## Excerpted records:
::::

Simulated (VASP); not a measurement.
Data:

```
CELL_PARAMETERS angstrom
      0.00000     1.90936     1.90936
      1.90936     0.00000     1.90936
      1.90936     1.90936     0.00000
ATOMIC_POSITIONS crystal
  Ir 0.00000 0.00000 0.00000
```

::::

## Work task:
Set down all of the records shown above once more, exactly.

## Exercise answer:
Simulated (VASP); not a measurement.
Data:

```
CELL_PARAMETERS angstrom
      0.00000     1.90936     1.90936
      1.90936     0.00000     1.90936
      1.90936     1.90936     0.00000
ATOMIC_POSITIONS crystal
  Ir 0.00000 0.00000 0.00000
```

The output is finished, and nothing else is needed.